GIVEN DATA:
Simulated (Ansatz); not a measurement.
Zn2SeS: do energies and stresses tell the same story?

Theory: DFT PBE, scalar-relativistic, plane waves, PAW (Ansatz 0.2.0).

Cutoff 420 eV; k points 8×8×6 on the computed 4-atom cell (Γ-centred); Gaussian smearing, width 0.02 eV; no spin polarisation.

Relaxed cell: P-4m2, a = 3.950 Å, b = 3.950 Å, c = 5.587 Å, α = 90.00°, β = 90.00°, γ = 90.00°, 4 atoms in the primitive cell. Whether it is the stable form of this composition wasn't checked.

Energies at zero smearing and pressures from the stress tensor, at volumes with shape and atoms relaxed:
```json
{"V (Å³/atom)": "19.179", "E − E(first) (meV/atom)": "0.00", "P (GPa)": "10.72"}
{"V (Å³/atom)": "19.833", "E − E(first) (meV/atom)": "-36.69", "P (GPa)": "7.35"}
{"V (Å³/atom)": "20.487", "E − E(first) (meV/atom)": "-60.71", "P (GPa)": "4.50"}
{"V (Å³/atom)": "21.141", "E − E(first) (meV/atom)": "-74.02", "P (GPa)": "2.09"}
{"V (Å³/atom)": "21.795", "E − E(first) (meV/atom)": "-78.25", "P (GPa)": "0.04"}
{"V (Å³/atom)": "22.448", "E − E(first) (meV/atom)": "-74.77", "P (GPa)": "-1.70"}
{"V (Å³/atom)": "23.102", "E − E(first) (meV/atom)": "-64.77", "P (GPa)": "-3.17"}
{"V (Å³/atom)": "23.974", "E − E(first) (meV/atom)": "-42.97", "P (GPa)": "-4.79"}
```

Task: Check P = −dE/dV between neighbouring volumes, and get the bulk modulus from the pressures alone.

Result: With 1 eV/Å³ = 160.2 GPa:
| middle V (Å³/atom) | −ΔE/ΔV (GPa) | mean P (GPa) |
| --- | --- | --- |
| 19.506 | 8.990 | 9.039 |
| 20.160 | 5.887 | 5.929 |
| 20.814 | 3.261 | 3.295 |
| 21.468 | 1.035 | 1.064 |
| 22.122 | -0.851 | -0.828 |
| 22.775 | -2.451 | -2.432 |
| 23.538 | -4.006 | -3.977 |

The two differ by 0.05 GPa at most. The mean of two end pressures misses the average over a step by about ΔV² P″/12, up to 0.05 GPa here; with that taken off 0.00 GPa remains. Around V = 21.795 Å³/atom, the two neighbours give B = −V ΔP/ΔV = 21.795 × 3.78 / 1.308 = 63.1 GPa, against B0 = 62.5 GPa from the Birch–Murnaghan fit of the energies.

ASSIGNED TASK: What do the lines above say from the one containing "-2.451 | -2.432 |" down to the one containing "-4.006 | -3.977 |"? Return them exactly, both end lines included, and only them.

EXERCISE SOLUTION:
| 22.775 | -2.451 | -2.432 |
| 23.538 | -4.006 | -3.977 |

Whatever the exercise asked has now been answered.